:: Material provided ::
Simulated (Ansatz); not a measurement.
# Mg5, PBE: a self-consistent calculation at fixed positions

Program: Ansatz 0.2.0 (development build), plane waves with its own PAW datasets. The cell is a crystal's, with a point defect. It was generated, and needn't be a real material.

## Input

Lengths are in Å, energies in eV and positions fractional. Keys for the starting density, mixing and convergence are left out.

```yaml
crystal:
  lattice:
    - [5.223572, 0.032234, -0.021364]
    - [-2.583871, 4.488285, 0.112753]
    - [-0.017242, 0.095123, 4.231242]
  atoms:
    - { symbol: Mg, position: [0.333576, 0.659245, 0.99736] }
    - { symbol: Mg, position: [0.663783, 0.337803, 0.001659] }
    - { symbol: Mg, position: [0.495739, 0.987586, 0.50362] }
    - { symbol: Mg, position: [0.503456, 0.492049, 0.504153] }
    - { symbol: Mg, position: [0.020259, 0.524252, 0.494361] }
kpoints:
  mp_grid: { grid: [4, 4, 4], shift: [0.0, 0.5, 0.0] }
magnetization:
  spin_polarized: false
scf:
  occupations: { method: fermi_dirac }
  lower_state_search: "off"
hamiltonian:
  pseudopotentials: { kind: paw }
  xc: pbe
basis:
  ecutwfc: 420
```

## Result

:: Work instruction ::
Please transcribe the records exactly from their first line through the line holding "# Mg5, PBE: a", and leave out all others.

:: Worked solution ::
Simulated (Ansatz); not a measurement.
# Mg5, PBE: a self-consistent calculation at fixed positions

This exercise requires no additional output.